**Assigned task:** Exactly the lines from the beginning of the material to the line with "POTCAR, in this" are to be repeated, both ends included.

[Opening Recorded information section]

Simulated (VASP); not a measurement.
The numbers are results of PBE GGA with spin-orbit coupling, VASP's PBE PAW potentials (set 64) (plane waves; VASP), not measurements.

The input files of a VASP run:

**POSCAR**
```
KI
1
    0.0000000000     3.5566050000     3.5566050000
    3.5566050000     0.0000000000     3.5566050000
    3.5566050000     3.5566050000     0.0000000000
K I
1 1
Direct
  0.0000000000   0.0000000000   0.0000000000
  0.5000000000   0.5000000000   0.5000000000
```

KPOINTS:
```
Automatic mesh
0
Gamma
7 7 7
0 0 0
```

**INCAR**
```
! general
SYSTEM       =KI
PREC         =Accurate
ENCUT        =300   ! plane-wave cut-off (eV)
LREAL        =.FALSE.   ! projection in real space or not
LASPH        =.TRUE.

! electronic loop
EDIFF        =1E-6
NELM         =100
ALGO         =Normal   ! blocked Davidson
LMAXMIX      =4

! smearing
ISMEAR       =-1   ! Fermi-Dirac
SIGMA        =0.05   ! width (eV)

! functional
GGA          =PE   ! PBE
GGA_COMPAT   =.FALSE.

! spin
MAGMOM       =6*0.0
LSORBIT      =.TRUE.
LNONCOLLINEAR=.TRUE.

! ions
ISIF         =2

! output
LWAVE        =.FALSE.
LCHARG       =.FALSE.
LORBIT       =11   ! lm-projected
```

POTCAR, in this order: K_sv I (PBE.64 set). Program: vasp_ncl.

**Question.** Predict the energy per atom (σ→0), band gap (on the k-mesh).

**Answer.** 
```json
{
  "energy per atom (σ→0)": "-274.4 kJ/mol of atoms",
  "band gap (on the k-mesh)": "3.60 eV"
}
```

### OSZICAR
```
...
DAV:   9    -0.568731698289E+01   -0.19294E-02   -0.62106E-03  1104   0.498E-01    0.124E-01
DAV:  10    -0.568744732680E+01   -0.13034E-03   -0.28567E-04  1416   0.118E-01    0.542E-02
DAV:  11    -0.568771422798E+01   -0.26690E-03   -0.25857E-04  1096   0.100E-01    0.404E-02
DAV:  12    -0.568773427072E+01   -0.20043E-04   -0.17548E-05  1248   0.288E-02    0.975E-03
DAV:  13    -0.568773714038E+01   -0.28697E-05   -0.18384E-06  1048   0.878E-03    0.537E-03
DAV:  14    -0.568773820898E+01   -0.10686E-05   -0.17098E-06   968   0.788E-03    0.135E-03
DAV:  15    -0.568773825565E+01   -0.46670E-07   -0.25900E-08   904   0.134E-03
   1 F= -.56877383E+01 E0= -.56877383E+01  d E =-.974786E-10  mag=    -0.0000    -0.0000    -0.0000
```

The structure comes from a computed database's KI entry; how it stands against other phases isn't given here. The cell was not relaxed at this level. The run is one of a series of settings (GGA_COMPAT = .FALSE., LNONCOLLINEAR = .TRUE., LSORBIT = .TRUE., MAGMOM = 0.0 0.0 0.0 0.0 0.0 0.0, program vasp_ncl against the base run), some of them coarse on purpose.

[Closing Recorded information section]

**Written solution:**
Simulated (VASP); not a measurement.
The numbers are results of PBE GGA with spin-orbit coupling, VASP's PBE PAW potentials (set 64) (plane waves; VASP), not measurements.

The input files of a VASP run:

**POSCAR**
```
KI
1
    0.0000000000     3.5566050000     3.5566050000
    3.5566050000     0.0000000000     3.5566050000
    3.5566050000     3.5566050000     0.0000000000
K I
1 1
Direct
  0.0000000000   0.0000000000   0.0000000000
  0.5000000000   0.5000000000   0.5000000000
```

KPOINTS:
```
Automatic mesh
0
Gamma
7 7 7
0 0 0
```

**INCAR**
```
! general
SYSTEM       =KI
PREC         =Accurate
ENCUT        =300   ! plane-wave cut-off (eV)
LREAL        =.FALSE.   ! projection in real space or not
LASPH        =.TRUE.

! electronic loop
EDIFF        =1E-6
NELM         =100
ALGO         =Normal   ! blocked Davidson
LMAXMIX      =4

! smearing
ISMEAR       =-1   ! Fermi-Dirac
SIGMA        =0.05   ! width (eV)

! functional
GGA          =PE   ! PBE
GGA_COMPAT   =.FALSE.

! spin
MAGMOM       =6*0.0
LSORBIT      =.TRUE.
LNONCOLLINEAR=.TRUE.

! ions
ISIF         =2

! output
LWAVE        =.FALSE.
LCHARG       =.FALSE.
LORBIT       =11   ! lm-projected
```

POTCAR, in this order: K_sv I (PBE.64 set). Program: vasp_ncl.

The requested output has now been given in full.